_Activity:_
Retype each line of the listing below, from the first through the one holding "Level of theory: DFT", with no other lines.

========================================================================

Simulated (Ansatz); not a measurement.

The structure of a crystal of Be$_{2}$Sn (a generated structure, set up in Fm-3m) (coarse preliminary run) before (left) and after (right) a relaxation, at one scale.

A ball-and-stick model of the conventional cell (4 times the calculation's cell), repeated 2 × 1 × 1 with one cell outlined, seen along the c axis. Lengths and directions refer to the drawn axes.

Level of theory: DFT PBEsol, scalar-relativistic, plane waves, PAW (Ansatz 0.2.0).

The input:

========================================================================

_Exercise solution:_
Simulated (Ansatz); not a measurement.

The structure of a crystal of Be$_{2}$Sn (a generated structure, set up in Fm-3m) (coarse preliminary run) before (left) and after (right) a relaxation, at one scale.

A ball-and-stick model of the conventional cell (4 times the calculation's cell), repeated 2 × 1 × 1 with one cell outlined, seen along the c axis. Lengths and directions refer to the drawn axes.

Level of theory: DFT PBEsol, scalar-relativistic, plane waves, PAW (Ansatz 0.2.0).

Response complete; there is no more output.